· · · · · · ·
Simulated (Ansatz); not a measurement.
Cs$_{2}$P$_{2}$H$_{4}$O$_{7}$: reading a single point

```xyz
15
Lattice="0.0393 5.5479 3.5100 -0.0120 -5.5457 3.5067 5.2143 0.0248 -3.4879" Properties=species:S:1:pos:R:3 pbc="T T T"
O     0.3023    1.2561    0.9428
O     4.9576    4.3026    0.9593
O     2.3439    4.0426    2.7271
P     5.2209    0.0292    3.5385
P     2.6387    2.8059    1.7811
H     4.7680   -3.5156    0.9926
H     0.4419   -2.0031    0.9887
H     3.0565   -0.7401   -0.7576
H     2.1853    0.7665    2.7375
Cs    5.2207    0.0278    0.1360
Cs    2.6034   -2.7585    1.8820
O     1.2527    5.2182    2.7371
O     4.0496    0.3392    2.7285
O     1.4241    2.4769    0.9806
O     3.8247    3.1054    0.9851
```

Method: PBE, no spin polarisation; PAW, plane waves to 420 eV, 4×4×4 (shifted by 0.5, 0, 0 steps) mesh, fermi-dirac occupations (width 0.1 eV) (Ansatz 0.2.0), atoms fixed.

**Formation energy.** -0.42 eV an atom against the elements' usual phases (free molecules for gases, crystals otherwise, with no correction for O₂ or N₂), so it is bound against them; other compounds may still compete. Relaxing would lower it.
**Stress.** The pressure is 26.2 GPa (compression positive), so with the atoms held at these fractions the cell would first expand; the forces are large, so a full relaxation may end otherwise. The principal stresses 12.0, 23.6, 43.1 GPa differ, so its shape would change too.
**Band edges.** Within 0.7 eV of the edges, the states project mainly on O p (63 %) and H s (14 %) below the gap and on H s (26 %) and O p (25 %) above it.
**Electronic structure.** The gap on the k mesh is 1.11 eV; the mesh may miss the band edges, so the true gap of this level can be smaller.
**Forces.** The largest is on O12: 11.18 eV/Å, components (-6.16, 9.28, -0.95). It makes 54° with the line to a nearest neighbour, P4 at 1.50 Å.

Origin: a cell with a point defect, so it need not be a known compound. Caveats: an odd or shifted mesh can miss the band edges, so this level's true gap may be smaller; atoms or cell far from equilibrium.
· · · · · · ·

= BRIEF =
Repeat verbatim the opening run of entries, ending with the line that contains "(25 %) above it.".

= TASK RESULT =
Simulated (Ansatz); not a measurement.
Cs$_{2}$P$_{2}$H$_{4}$O$_{7}$: reading a single point

```xyz
15
Lattice="0.0393 5.5479 3.5100 -0.0120 -5.5457 3.5067 5.2143 0.0248 -3.4879" Properties=species:S:1:pos:R:3 pbc="T T T"
O     0.3023    1.2561    0.9428
O     4.9576    4.3026    0.9593
O     2.3439    4.0426    2.7271
P     5.2209    0.0292    3.5385
P     2.6387    2.8059    1.7811
H     4.7680   -3.5156    0.9926
H     0.4419   -2.0031    0.9887
H     3.0565   -0.7401   -0.7576
H     2.1853    0.7665    2.7375
Cs    5.2207    0.0278    0.1360
Cs    2.6034   -2.7585    1.8820
O     1.2527    5.2182    2.7371
O     4.0496    0.3392    2.7285
O     1.4241    2.4769    0.9806
O     3.8247    3.1054    0.9851
```

Method: PBE, no spin polarisation; PAW, plane waves to 420 eV, 4×4×4 (shifted by 0.5, 0, 0 steps) mesh, fermi-dirac occupations (width 0.1 eV) (Ansatz 0.2.0), atoms fixed.

**Formation energy.** -0.42 eV an atom against the elements' usual phases (free molecules for gases, crystals otherwise, with no correction for O₂ or N₂), so it is bound against them; other compounds may still compete. Relaxing would lower it.
**Stress.** The pressure is 26.2 GPa (compression positive), so with the atoms held at these fractions the cell would first expand; the forces are large, so a full relaxation may end otherwise. The principal stresses 12.0, 23.6, 43.1 GPa differ, so its shape would change too.
**Band edges.** Within 0.7 eV of the edges, the states project mainly on O p (63 %) and H s (14 %) below the gap and on H s (26 %) and O p (25 %) above it.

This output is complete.